- - - - - - -

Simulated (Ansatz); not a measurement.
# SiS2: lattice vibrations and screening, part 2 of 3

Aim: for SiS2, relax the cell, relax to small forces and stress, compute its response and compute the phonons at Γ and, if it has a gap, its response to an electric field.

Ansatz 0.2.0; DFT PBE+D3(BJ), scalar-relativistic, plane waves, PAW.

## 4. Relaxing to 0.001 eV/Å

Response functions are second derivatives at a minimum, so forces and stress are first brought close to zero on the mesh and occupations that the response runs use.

- - - - - - -

Reproduce the listing above in full, word for word.

Simulated (Ansatz); not a measurement.
# SiS2: lattice vibrations and screening, part 2 of 3

Aim: for SiS2, relax the cell, relax to small forces and stress, compute its response and compute the phonons at Γ and, if it has a gap, its response to an electric field.

Ansatz 0.2.0; DFT PBE+D3(BJ), scalar-relativistic, plane waves, PAW.

## 4. Relaxing to 0.001 eV/Å

Response functions are second derivatives at a minimum, so forces and stress are first brought close to zero on the mesh and occupations that the response runs use.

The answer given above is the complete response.